__Entries shown__.
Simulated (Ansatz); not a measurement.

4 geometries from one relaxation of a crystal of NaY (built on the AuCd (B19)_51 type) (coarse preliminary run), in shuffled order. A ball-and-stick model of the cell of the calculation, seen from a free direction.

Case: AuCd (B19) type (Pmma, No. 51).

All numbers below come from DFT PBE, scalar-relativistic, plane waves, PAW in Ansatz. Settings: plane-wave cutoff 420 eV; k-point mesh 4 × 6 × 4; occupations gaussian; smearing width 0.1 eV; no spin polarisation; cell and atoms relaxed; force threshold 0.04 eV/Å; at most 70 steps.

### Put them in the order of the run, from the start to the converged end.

__Work item__. Output the listing verbatim through the "All numbers below" line.

__Written solution__.
Simulated (Ansatz); not a measurement.

4 geometries from one relaxation of a crystal of NaY (built on the AuCd (B19)_51 type) (coarse preliminary run), in shuffled order. A ball-and-stick model of the cell of the calculation, seen from a free direction.

Case: AuCd (B19) type (Pmma, No. 51).

All numbers below come from DFT PBE, scalar-relativistic, plane waves, PAW in Ansatz. Settings: plane-wave cutoff 420 eV; k-point mesh 4 × 6 × 4; occupations gaussian; smearing width 0.1 eV; no spin polarisation; cell and atoms relaxed; force threshold 0.04 eV/Å; at most 70 steps.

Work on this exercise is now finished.